Entries shown below:

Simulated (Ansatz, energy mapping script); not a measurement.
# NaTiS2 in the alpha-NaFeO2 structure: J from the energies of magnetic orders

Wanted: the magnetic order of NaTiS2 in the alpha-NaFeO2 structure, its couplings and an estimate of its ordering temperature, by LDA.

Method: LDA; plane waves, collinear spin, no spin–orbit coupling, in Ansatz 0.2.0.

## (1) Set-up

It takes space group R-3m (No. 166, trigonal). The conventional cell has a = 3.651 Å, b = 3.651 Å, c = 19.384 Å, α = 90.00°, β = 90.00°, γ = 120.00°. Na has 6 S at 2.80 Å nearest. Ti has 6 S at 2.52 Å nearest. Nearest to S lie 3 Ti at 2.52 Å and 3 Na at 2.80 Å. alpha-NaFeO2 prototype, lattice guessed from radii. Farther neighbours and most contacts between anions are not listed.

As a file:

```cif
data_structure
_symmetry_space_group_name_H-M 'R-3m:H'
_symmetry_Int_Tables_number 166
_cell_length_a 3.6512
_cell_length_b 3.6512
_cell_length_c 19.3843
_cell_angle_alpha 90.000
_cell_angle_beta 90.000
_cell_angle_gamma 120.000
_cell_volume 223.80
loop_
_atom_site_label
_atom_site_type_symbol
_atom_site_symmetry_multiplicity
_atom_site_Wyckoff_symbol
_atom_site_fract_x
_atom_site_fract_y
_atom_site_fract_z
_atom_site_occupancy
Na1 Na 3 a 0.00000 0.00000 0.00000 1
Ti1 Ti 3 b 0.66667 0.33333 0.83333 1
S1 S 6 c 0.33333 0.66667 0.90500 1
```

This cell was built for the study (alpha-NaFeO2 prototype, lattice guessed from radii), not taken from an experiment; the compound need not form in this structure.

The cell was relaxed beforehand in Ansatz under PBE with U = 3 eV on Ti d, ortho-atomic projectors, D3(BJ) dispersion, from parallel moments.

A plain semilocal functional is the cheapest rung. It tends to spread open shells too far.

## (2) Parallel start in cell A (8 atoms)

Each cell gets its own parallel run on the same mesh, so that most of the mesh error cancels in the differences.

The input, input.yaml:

End of Entries shown.

#### Assigned task
Beginning with the line above that contains "Wanted: the magnetic", copy each line exactly up to and including the line that contains "This cell was", and go no further.

#### Exercise result
Wanted: the magnetic order of NaTiS2 in the alpha-NaFeO2 structure, its couplings and an estimate of its ordering temperature, by LDA.

Method: LDA; plane waves, collinear spin, no spin–orbit coupling, in Ansatz 0.2.0.

## (1) Set-up

It takes space group R-3m (No. 166, trigonal). The conventional cell has a = 3.651 Å, b = 3.651 Å, c = 19.384 Å, α = 90.00°, β = 90.00°, γ = 120.00°. Na has 6 S at 2.80 Å nearest. Ti has 6 S at 2.52 Å nearest. Nearest to S lie 3 Ti at 2.52 Å and 3 Na at 2.80 Å. alpha-NaFeO2 prototype, lattice guessed from radii. Farther neighbours and most contacts between anions are not listed.

As a file:

```cif
data_structure
_symmetry_space_group_name_H-M 'R-3m:H'
_symmetry_Int_Tables_number 166
_cell_length_a 3.6512
_cell_length_b 3.6512
_cell_length_c 19.3843
_cell_angle_alpha 90.000
_cell_angle_beta 90.000
_cell_angle_gamma 120.000
_cell_volume 223.80
loop_
_atom_site_label
_atom_site_type_symbol
_atom_site_symmetry_multiplicity
_atom_site_Wyckoff_symbol
_atom_site_fract_x
_atom_site_fract_y
_atom_site_fract_z
_atom_site_occupancy
Na1 Na 3 a 0.00000 0.00000 0.00000 1
Ti1 Ti 3 b 0.66667 0.33333 0.83333 1
S1 S 6 c 0.33333 0.66667 0.90500 1
```

This cell was built for the study (alpha-NaFeO2 prototype, lattice guessed from radii), not taken from an experiment; the compound need not form in this structure.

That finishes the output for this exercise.